### [Requirement]
Reproduce the section of the listing that begins at the line containing "The cell holds" and finishes at the line containing "The cut or typed". Include both end lines and nothing beyond them.

### [Stored data]
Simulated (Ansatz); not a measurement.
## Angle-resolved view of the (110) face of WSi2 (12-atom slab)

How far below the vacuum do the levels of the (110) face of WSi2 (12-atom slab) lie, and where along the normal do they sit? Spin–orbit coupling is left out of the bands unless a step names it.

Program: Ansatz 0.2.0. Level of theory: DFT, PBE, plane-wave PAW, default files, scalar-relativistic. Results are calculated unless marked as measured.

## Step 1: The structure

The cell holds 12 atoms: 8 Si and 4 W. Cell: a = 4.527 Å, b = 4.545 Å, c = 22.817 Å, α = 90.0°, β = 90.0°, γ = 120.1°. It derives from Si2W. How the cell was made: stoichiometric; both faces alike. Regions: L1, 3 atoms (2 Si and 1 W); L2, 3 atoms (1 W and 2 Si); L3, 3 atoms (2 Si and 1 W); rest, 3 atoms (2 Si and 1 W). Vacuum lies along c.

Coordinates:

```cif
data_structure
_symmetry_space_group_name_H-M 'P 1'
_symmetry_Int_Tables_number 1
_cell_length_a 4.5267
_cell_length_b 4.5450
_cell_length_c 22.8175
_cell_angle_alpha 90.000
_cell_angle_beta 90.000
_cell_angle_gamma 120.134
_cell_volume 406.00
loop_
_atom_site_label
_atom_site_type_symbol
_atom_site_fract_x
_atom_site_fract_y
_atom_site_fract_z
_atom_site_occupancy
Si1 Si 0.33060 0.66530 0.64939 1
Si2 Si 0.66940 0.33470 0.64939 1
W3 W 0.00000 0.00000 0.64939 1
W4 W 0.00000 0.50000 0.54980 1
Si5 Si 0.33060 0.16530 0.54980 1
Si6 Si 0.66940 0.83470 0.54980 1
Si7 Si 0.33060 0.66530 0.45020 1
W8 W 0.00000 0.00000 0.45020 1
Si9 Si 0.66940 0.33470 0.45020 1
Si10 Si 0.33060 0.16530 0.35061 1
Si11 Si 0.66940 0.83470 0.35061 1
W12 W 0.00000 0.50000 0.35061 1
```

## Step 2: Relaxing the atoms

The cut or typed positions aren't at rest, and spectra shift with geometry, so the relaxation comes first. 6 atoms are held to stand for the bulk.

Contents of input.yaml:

### [Task output]
The cell holds 12 atoms: 8 Si and 4 W. Cell: a = 4.527 Å, b = 4.545 Å, c = 22.817 Å, α = 90.0°, β = 90.0°, γ = 120.1°. It derives from Si2W. How the cell was made: stoichiometric; both faces alike. Regions: L1, 3 atoms (2 Si and 1 W); L2, 3 atoms (1 W and 2 Si); L3, 3 atoms (2 Si and 1 W); rest, 3 atoms (2 Si and 1 W). Vacuum lies along c.

Coordinates:

```cif
data_structure
_symmetry_space_group_name_H-M 'P 1'
_symmetry_Int_Tables_number 1
_cell_length_a 4.5267
_cell_length_b 4.5450
_cell_length_c 22.8175
_cell_angle_alpha 90.000
_cell_angle_beta 90.000
_cell_angle_gamma 120.134
_cell_volume 406.00
loop_
_atom_site_label
_atom_site_type_symbol
_atom_site_fract_x
_atom_site_fract_y
_atom_site_fract_z
_atom_site_occupancy
Si1 Si 0.33060 0.66530 0.64939 1
Si2 Si 0.66940 0.33470 0.64939 1
W3 W 0.00000 0.00000 0.64939 1
W4 W 0.00000 0.50000 0.54980 1
Si5 Si 0.33060 0.16530 0.54980 1
Si6 Si 0.66940 0.83470 0.54980 1
Si7 Si 0.33060 0.66530 0.45020 1
W8 W 0.00000 0.00000 0.45020 1
Si9 Si 0.66940 0.33470 0.45020 1
Si10 Si 0.33060 0.16530 0.35061 1
Si11 Si 0.66940 0.83470 0.35061 1
W12 W 0.00000 0.50000 0.35061 1
```

## Step 2: Relaxing the atoms

The cut or typed positions aren't at rest, and spectra shift with geometry, so the relaxation comes first. 6 atoms are held to stand for the bulk.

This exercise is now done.